◆ ◆ ◆
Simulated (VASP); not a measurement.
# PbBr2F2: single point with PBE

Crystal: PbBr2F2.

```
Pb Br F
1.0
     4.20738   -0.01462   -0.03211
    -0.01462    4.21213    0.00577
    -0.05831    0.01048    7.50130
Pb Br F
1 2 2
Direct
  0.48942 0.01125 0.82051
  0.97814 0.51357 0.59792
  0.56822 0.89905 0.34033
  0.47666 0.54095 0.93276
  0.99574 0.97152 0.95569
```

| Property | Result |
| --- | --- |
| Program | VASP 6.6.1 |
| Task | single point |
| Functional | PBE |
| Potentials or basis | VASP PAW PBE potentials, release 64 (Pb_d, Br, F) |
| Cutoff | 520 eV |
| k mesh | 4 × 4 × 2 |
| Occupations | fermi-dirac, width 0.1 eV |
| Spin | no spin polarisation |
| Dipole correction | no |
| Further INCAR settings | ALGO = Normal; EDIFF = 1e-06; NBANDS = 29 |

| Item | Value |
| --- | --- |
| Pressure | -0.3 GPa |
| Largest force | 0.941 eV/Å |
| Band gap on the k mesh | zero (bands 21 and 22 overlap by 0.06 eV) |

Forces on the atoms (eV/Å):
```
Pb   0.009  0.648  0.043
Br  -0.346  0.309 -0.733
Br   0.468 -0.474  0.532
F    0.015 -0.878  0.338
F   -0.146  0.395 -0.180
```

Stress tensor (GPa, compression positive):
◆ ◆ ◆

### [WORK REQUEST]
Go through the records from the first line and copy each one exactly, ending after the line that contains "single point |". Give nothing else.

### [WRITTEN SOLUTION]
Simulated (VASP); not a measurement.
# PbBr2F2: single point with PBE

Crystal: PbBr2F2.

```
Pb Br F
1.0
     4.20738   -0.01462   -0.03211
    -0.01462    4.21213    0.00577
    -0.05831    0.01048    7.50130
Pb Br F
1 2 2
Direct
  0.48942 0.01125 0.82051
  0.97814 0.51357 0.59792
  0.56822 0.89905 0.34033
  0.47666 0.54095 0.93276
  0.99574 0.97152 0.95569
```

| Property | Result |
| --- | --- |
| Program | VASP 6.6.1 |
| Task | single point |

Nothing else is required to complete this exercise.